■ **BRIEF**: Reproduce the entries below in full, word for word.

■ **LISTED RECORDS**:
>>

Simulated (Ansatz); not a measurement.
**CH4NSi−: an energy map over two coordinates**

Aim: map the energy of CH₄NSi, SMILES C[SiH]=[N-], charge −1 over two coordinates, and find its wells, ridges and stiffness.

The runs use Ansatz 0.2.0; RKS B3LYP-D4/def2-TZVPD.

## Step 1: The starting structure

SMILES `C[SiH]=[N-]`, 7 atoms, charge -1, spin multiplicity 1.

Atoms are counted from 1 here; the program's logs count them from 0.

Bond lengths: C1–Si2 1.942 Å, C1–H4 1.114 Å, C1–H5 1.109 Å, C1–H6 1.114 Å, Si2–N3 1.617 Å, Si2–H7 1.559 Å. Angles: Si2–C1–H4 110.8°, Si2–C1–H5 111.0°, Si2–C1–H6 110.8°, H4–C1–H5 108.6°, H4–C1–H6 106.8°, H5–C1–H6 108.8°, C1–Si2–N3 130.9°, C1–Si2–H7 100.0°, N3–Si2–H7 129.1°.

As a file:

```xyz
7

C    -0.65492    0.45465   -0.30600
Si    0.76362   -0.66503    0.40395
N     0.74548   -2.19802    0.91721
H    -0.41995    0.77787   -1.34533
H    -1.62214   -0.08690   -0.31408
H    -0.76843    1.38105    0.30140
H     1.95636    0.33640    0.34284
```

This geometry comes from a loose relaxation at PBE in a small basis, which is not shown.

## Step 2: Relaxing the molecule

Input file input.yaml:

<<

■ **RESPONSE**:
Simulated (Ansatz); not a measurement.
**CH4NSi−: an energy map over two coordinates**

Aim: map the energy of CH₄NSi, SMILES C[SiH]=[N-], charge −1 over two coordinates, and find its wells, ridges and stiffness.

The runs use Ansatz 0.2.0; RKS B3LYP-D4/def2-TZVPD.

## Step 1: The starting structure

SMILES `C[SiH]=[N-]`, 7 atoms, charge -1, spin multiplicity 1.

Atoms are counted from 1 here; the program's logs count them from 0.

Bond lengths: C1–Si2 1.942 Å, C1–H4 1.114 Å, C1–H5 1.109 Å, C1–H6 1.114 Å, Si2–N3 1.617 Å, Si2–H7 1.559 Å. Angles: Si2–C1–H4 110.8°, Si2–C1–H5 111.0°, Si2–C1–H6 110.8°, H4–C1–H5 108.6°, H4–C1–H6 106.8°, H5–C1–H6 108.8°, C1–Si2–N3 130.9°, C1–Si2–H7 100.0°, N3–Si2–H7 129.1°.

As a file:

```xyz
7

C    -0.65492    0.45465   -0.30600
Si    0.76362   -0.66503    0.40395
N     0.74548   -2.19802    0.91721
H    -0.41995    0.77787   -1.34533
H    -1.62214   -0.08690   -0.31408
H    -0.76843    1.38105    0.30140
H     1.95636    0.33640    0.34284
```

This geometry comes from a loose relaxation at PBE in a small basis, which is not shown.

## Step 2: Relaxing the molecule

Input file input.yaml:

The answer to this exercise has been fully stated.